__DATA__.

= = = =

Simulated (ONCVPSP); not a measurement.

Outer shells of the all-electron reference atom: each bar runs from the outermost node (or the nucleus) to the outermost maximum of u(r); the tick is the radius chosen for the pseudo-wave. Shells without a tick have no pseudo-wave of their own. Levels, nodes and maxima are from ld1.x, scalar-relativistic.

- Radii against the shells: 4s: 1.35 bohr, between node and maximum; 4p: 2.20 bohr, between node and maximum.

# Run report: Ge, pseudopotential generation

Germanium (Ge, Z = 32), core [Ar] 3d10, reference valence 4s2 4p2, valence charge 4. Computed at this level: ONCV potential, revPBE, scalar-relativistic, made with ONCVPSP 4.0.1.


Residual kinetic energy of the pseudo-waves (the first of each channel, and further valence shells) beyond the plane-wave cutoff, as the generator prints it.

= = = =

The records shown above are to be retyped exactly, with none omitted.

__WRITTEN RESPONSE__.
Simulated (ONCVPSP); not a measurement.

Outer shells of the all-electron reference atom: each bar runs from the outermost node (or the nucleus) to the outermost maximum of u(r); the tick is the radius chosen for the pseudo-wave. Shells without a tick have no pseudo-wave of their own. Levels, nodes and maxima are from ld1.x, scalar-relativistic.

- Radii against the shells: 4s: 1.35 bohr, between node and maximum; 4p: 2.20 bohr, between node and maximum.

# Run report: Ge, pseudopotential generation

Germanium (Ge, Z = 32), core [Ar] 3d10, reference valence 4s2 4p2, valence charge 4. Computed at this level: ONCV potential, revPBE, scalar-relativistic, made with ONCVPSP 4.0.1.


Residual kinetic energy of the pseudo-waves (the first of each channel, and further valence shells) beyond the plane-wave cutoff, as the generator prints it.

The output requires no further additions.